**LISTED RECORDS**:
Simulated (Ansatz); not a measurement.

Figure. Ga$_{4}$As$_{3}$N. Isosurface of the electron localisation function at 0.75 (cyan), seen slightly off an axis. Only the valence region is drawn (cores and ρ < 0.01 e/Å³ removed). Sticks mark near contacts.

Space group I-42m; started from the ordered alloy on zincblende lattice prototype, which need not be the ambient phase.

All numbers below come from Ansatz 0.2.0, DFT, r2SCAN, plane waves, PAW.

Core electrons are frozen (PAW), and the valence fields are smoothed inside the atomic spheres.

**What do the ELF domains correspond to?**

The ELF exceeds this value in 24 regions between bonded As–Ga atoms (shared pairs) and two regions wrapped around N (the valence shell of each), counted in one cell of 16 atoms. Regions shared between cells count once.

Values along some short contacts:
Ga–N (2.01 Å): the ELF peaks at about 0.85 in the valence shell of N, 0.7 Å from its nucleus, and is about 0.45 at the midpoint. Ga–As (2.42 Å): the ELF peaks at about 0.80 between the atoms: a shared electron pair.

**REQUIREMENT**: Where the listing above has a line with "domains correspond to?**", start there, and output every line exactly through the line with "Values along some", which is also included.

**TASK SOLUTION**:
**What do the ELF domains correspond to?**

The ELF exceeds this value in 24 regions between bonded As–Ga atoms (shared pairs) and two regions wrapped around N (the valence shell of each), counted in one cell of 16 atoms. Regions shared between cells count once.

Values along some short contacts:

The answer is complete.